**Data extract**:
#####
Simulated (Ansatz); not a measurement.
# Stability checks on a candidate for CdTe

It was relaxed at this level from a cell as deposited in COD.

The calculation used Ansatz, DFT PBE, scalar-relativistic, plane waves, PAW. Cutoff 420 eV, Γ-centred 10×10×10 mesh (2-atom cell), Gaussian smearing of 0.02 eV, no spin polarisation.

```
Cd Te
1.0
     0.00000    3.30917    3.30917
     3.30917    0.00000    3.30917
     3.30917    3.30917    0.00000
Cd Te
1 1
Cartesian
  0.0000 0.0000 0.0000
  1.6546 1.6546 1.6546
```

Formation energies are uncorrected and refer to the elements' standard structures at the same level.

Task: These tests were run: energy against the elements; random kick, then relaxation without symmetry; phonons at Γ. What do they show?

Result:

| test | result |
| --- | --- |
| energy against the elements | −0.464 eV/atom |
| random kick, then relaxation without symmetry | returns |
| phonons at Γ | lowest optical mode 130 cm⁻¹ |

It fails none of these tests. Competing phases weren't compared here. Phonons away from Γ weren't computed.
#####

**Brief**:
Proceeding from the line containing "The calculation used" through the line containing "mode 130 cm⁻¹ |", transcribe the lines above exactly, both end lines included.

**Exercise answer**:
The calculation used Ansatz, DFT PBE, scalar-relativistic, plane waves, PAW. Cutoff 420 eV, Γ-centred 10×10×10 mesh (2-atom cell), Gaussian smearing of 0.02 eV, no spin polarisation.

```
Cd Te
1.0
     0.00000    3.30917    3.30917
     3.30917    0.00000    3.30917
     3.30917    3.30917    0.00000
Cd Te
1 1
Cartesian
  0.0000 0.0000 0.0000
  1.6546 1.6546 1.6546
```

Formation energies are uncorrected and refer to the elements' standard structures at the same level.

Task: These tests were run: energy against the elements; random kick, then relaxation without symmetry; phonons at Γ. What do they show?

Result:

| test | result |
| --- | --- |
| energy against the elements | −0.464 eV/atom |
| random kick, then relaxation without symmetry | returns |
| phonons at Γ | lowest optical mode 130 cm⁻¹ |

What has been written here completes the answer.